Work item: All lines between the start of the listing below and the line containing "Output of the", inclusive, must be repeated exactly.

*** Opening of Records provided ***

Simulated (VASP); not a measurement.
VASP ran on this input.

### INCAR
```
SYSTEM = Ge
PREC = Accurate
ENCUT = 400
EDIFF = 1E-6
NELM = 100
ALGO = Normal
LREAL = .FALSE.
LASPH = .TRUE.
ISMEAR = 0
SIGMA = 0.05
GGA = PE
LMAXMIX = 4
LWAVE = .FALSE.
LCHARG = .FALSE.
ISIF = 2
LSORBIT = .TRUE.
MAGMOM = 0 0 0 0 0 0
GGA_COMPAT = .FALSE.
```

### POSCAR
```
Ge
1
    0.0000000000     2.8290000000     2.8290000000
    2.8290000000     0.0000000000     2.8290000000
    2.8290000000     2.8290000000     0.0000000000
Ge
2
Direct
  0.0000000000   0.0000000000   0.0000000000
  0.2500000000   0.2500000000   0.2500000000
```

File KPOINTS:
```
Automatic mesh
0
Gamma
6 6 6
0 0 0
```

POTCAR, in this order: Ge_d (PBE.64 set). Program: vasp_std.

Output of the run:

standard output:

*** Close of Records provided ***

Task result:
Simulated (VASP); not a measurement.
VASP ran on this input.

### INCAR
```
SYSTEM = Ge
PREC = Accurate
ENCUT = 400
EDIFF = 1E-6
NELM = 100
ALGO = Normal
LREAL = .FALSE.
LASPH = .TRUE.
ISMEAR = 0
SIGMA = 0.05
GGA = PE
LMAXMIX = 4
LWAVE = .FALSE.
LCHARG = .FALSE.
ISIF = 2
LSORBIT = .TRUE.
MAGMOM = 0 0 0 0 0 0
GGA_COMPAT = .FALSE.
```

### POSCAR
```
Ge
1
    0.0000000000     2.8290000000     2.8290000000
    2.8290000000     0.0000000000     2.8290000000
    2.8290000000     2.8290000000     0.0000000000
Ge
2
Direct
  0.0000000000   0.0000000000   0.0000000000
  0.2500000000   0.2500000000   0.2500000000
```

File KPOINTS:
```
Automatic mesh
0
Gamma
6 6 6
0 0 0
```

POTCAR, in this order: Ge_d (PBE.64 set). Program: vasp_std.

Output of the run:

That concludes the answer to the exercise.